• **TASK ITEM**:
The lines from the first line of the entries through the line containing "POTCAR, in this" are to be repeated exactly, with both of those lines included.

····················
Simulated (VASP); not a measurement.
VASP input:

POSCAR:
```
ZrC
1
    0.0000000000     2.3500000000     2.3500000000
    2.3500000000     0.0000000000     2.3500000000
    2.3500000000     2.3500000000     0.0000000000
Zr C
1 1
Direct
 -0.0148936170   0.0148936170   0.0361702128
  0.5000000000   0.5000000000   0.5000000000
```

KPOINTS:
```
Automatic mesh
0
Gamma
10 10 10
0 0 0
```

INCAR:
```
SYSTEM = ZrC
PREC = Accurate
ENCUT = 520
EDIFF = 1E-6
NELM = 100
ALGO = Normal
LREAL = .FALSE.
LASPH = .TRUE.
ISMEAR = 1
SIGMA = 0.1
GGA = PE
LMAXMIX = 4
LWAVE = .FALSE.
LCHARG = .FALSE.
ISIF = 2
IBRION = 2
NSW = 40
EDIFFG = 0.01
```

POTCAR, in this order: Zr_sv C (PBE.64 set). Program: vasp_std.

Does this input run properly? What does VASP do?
····················

• **WRITTEN RESPONSE**:
Simulated (VASP); not a measurement.
VASP input:

POSCAR:
```
ZrC
1
    0.0000000000     2.3500000000     2.3500000000
    2.3500000000     0.0000000000     2.3500000000
    2.3500000000     2.3500000000     0.0000000000
Zr C
1 1
Direct
 -0.0148936170   0.0148936170   0.0361702128
  0.5000000000   0.5000000000   0.5000000000
```

KPOINTS:
```
Automatic mesh
0
Gamma
10 10 10
0 0 0
```

INCAR:
```
SYSTEM = ZrC
PREC = Accurate
ENCUT = 520
EDIFF = 1E-6
NELM = 100
ALGO = Normal
LREAL = .FALSE.
LASPH = .TRUE.
ISMEAR = 1
SIGMA = 0.1
GGA = PE
LMAXMIX = 4
LWAVE = .FALSE.
LCHARG = .FALSE.
ISIF = 2
IBRION = 2
NSW = 40
EDIFFG = 0.01
```

POTCAR, in this order: Zr_sv C (PBE.64 set). Program: vasp_std.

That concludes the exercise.